[TASK ITEM] All lines below are to be transcribed exactly.

Top of RECORDS SHOWN
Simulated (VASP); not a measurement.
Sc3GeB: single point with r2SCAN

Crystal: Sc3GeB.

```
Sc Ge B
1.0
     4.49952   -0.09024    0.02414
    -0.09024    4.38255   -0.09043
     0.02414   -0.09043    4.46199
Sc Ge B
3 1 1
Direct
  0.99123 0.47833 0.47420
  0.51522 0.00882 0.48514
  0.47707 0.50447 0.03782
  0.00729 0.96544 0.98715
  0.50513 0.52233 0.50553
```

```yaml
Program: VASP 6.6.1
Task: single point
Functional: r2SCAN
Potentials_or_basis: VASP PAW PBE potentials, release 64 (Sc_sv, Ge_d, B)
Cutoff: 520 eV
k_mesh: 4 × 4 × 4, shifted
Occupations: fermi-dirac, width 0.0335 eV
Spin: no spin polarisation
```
Bottom of RECORDS SHOWN

[YOUR SOLUTION]
Simulated (VASP); not a measurement.
Sc3GeB: single point with r2SCAN

Crystal: Sc3GeB.

```
Sc Ge B
1.0
     4.49952   -0.09024    0.02414
    -0.09024    4.38255   -0.09043
     0.02414   -0.09043    4.46199
Sc Ge B
3 1 1
Direct
  0.99123 0.47833 0.47420
  0.51522 0.00882 0.48514
  0.47707 0.50447 0.03782
  0.00729 0.96544 0.98715
  0.50513 0.52233 0.50553
```

```yaml
Program: VASP 6.6.1
Task: single point
Functional: r2SCAN
Potentials_or_basis: VASP PAW PBE potentials, release 64 (Sc_sv, Ge_d, B)
Cutoff: 520 eV
k_mesh: 4 × 4 × 4, shifted
Occupations: fermi-dirac, width 0.0335 eV
Spin: no spin polarisation
```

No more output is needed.